WORK TASK — The output is the lines below from the one with "What is the" through the one with "C2H4CuN3: 10 atoms, total", both included, printed exactly and with no other line.

LISTED ENTRIES —
|---|
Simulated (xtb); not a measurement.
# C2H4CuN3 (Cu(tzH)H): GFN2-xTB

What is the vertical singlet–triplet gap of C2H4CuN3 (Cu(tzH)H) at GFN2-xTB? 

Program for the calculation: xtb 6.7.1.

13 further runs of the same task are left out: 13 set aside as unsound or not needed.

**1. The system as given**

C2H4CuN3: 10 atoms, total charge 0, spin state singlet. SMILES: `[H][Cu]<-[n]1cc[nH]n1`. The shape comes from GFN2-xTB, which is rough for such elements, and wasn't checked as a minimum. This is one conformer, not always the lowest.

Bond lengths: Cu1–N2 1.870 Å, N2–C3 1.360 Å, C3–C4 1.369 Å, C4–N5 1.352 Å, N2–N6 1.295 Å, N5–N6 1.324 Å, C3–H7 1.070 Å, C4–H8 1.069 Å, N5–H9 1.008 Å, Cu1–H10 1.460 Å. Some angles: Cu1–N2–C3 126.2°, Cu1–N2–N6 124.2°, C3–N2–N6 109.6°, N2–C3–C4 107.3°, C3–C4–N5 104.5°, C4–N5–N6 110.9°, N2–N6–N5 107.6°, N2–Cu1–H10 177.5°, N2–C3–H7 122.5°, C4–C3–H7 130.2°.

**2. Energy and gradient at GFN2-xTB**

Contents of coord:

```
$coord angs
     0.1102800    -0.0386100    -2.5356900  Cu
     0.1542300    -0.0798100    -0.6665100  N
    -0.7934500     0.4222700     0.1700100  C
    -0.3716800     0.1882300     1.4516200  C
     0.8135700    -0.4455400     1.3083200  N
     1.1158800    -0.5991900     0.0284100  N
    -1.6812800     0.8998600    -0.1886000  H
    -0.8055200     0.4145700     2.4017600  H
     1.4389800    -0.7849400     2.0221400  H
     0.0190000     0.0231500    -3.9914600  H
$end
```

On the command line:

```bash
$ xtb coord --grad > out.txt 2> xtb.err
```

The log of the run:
|---|

EXERCISE SOLUTION —
What is the vertical singlet–triplet gap of C2H4CuN3 (Cu(tzH)H) at GFN2-xTB? 

Program for the calculation: xtb 6.7.1.

13 further runs of the same task are left out: 13 set aside as unsound or not needed.

**1. The system as given**

C2H4CuN3: 10 atoms, total charge 0, spin state singlet. SMILES: `[H][Cu]<-[n]1cc[nH]n1`. The shape comes from GFN2-xTB, which is rough for such elements, and wasn't checked as a minimum. This is one conformer, not always the lowest.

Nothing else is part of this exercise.